» Activity:
From the entries that follow, reproduce exactly and only the lines from the line with "CH4FN, SMILES NCF, the" to the line with "Program: Ansatz 0.2.0, Python API.", endpoints included.

» Supplied information:
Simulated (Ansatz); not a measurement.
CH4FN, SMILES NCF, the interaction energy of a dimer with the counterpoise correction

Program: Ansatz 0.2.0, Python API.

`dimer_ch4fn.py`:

» Result:
CH4FN, SMILES NCF, the interaction energy of a dimer with the counterpoise correction

Program: Ansatz 0.2.0, Python API.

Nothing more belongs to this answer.